WORK INSTRUCTION ▸
Nothing in the entries should be altered. Write them out in full.

SUPPLIED INFORMATION ▸
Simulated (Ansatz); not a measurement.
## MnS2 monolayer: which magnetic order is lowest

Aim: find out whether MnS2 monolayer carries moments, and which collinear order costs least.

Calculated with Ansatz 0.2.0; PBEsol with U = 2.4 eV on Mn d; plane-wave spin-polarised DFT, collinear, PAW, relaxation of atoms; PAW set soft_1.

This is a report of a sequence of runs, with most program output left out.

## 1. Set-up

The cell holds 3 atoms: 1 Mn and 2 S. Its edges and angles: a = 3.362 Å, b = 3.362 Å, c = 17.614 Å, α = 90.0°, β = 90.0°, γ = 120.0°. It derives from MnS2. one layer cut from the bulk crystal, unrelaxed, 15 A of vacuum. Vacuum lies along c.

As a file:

EXERCISE ANSWER ▸
Simulated (Ansatz); not a measurement.
## MnS2 monolayer: which magnetic order is lowest

Aim: find out whether MnS2 monolayer carries moments, and which collinear order costs least.

Calculated with Ansatz 0.2.0; PBEsol with U = 2.4 eV on Mn d; plane-wave spin-polarised DFT, collinear, PAW, relaxation of atoms; PAW set soft_1.

This is a report of a sequence of runs, with most program output left out.

## 1. Set-up

The cell holds 3 atoms: 1 Mn and 2 S. Its edges and angles: a = 3.362 Å, b = 3.362 Å, c = 17.614 Å, α = 90.0°, β = 90.0°, γ = 120.0°. It derives from MnS2. one layer cut from the bulk crystal, unrelaxed, 15 A of vacuum. Vacuum lies along c.

As a file:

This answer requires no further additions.